··········

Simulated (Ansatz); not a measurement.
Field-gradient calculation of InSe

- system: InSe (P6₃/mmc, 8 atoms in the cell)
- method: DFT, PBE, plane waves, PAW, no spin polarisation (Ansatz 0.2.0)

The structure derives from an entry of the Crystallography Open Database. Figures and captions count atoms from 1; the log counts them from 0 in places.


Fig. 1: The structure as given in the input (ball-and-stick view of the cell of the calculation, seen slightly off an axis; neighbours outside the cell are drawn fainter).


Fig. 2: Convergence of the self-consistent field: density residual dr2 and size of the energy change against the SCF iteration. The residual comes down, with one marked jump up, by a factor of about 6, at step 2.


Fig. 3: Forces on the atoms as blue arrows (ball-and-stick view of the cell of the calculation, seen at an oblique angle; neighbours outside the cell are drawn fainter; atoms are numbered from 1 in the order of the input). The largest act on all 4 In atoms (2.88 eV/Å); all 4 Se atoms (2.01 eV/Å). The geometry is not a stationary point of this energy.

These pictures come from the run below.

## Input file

··········

Set down each line of the material verbatim, from the first line through the line that contains "Fig. 2: Convergence".

Simulated (Ansatz); not a measurement.
Field-gradient calculation of InSe

- system: InSe (P6₃/mmc, 8 atoms in the cell)
- method: DFT, PBE, plane waves, PAW, no spin polarisation (Ansatz 0.2.0)

The structure derives from an entry of the Crystallography Open Database. Figures and captions count atoms from 1; the log counts them from 0 in places.


Fig. 1: The structure as given in the input (ball-and-stick view of the cell of the calculation, seen slightly off an axis; neighbours outside the cell are drawn fainter).


Fig. 2: Convergence of the self-consistent field: density residual dr2 and size of the energy change against the SCF iteration. The residual comes down, with one marked jump up, by a factor of about 6, at step 2.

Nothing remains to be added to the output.